**ACTIVITY:** Your output should contain every record, unchanged.

START STUDY MATERIAL

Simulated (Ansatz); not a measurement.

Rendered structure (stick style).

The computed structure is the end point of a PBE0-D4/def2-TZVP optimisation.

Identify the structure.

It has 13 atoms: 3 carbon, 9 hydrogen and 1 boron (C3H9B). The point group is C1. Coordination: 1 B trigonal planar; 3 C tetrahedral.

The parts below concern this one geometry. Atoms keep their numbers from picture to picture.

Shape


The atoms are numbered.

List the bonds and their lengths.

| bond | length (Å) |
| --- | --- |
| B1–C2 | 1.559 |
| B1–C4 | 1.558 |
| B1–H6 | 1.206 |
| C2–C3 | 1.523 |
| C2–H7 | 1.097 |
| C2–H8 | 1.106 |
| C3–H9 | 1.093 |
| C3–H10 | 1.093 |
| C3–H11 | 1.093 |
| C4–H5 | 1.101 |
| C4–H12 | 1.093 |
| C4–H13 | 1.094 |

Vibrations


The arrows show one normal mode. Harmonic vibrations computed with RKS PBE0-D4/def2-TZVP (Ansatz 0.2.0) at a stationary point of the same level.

END STUDY MATERIAL

**ANSWER SECTION:**
Simulated (Ansatz); not a measurement.

Rendered structure (stick style).

The computed structure is the end point of a PBE0-D4/def2-TZVP optimisation.

Identify the structure.

It has 13 atoms: 3 carbon, 9 hydrogen and 1 boron (C3H9B). The point group is C1. Coordination: 1 B trigonal planar; 3 C tetrahedral.

The parts below concern this one geometry. Atoms keep their numbers from picture to picture.

Shape


The atoms are numbered.

List the bonds and their lengths.

| bond | length (Å) |
| --- | --- |
| B1–C2 | 1.559 |
| B1–C4 | 1.558 |
| B1–H6 | 1.206 |
| C2–C3 | 1.523 |
| C2–H7 | 1.097 |
| C2–H8 | 1.106 |
| C3–H9 | 1.093 |
| C3–H10 | 1.093 |
| C3–H11 | 1.093 |
| C4–H5 | 1.101 |
| C4–H12 | 1.093 |
| C4–H13 | 1.094 |

Vibrations


The arrows show one normal mode. Harmonic vibrations computed with RKS PBE0-D4/def2-TZVP (Ansatz 0.2.0) at a stationary point of the same level.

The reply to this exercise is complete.